Nothing past the line containing "Cutoff | 520 eV |" belongs in the output. Copy exactly every line of the data below from the first up to and including it.

Entries provided:
· · · ·
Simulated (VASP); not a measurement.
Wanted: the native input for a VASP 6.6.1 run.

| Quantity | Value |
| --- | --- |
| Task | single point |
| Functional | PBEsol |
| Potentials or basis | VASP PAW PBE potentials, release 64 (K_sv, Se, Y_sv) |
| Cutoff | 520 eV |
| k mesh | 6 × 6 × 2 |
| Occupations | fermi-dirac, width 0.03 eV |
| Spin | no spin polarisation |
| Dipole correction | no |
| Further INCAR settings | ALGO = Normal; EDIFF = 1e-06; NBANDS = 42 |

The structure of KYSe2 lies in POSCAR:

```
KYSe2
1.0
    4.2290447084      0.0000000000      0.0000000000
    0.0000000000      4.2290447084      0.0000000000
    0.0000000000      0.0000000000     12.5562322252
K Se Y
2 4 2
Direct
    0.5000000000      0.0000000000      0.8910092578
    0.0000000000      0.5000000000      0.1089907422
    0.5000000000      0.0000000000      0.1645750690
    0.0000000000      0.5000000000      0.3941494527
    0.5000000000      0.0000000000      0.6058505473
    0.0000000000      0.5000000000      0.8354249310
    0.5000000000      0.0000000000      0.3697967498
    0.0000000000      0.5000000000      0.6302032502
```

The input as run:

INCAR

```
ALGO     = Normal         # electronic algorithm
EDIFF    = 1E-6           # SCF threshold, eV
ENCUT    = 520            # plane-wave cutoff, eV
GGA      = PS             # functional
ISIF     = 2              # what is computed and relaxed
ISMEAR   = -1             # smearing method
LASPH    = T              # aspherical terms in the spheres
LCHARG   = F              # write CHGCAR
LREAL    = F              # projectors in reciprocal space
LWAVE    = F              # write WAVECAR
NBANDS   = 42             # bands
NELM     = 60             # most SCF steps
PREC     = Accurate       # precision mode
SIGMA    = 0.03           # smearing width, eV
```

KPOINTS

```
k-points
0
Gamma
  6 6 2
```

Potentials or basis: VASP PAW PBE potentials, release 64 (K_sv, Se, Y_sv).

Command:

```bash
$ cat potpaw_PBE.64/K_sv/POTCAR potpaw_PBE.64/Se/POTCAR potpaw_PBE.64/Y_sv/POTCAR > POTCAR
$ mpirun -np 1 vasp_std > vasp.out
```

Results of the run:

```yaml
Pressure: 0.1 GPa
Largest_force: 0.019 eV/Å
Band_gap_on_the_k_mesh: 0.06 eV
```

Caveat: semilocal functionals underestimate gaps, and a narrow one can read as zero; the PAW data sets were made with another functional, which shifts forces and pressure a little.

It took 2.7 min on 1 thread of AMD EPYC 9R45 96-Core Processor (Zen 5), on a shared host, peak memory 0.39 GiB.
· · · ·

Worked solution:
Simulated (VASP); not a measurement.
Wanted: the native input for a VASP 6.6.1 run.

| Quantity | Value |
| --- | --- |
| Task | single point |
| Functional | PBEsol |
| Potentials or basis | VASP PAW PBE potentials, release 64 (K_sv, Se, Y_sv) |
| Cutoff | 520 eV |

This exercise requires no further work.